**DATA PROVIDED**:
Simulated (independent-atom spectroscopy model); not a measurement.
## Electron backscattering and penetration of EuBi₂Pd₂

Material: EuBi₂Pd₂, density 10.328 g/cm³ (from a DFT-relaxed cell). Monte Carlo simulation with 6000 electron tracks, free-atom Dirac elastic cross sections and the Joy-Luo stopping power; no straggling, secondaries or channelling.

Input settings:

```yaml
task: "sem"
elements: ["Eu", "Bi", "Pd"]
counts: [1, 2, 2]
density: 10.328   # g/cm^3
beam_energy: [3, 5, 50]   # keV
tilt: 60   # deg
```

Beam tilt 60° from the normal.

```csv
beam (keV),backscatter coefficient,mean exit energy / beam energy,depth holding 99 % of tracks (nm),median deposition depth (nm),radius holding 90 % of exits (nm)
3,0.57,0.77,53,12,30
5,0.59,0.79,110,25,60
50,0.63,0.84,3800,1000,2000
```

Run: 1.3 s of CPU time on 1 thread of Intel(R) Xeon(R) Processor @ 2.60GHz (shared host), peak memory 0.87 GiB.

**ACTIVITY**:
The entries above must be transcribed word for word.

**WORKED SOLUTION**:
Simulated (independent-atom spectroscopy model); not a measurement.
## Electron backscattering and penetration of EuBi₂Pd₂

Material: EuBi₂Pd₂, density 10.328 g/cm³ (from a DFT-relaxed cell). Monte Carlo simulation with 6000 electron tracks, free-atom Dirac elastic cross sections and the Joy-Luo stopping power; no straggling, secondaries or channelling.

Input settings:

```yaml
task: "sem"
elements: ["Eu", "Bi", "Pd"]
counts: [1, 2, 2]
density: 10.328   # g/cm^3
beam_energy: [3, 5, 50]   # keV
tilt: 60   # deg
```

Beam tilt 60° from the normal.

```csv
beam (keV),backscatter coefficient,mean exit energy / beam energy,depth holding 99 % of tracks (nm),median deposition depth (nm),radius holding 90 % of exits (nm)
3,0.57,0.77,53,12,30
5,0.59,0.79,110,25,60
50,0.63,0.84,3800,1000,2000
```

Run: 1.3 s of CPU time on 1 thread of Intel(R) Xeon(R) Processor @ 2.60GHz (shared host), peak memory 0.87 GiB.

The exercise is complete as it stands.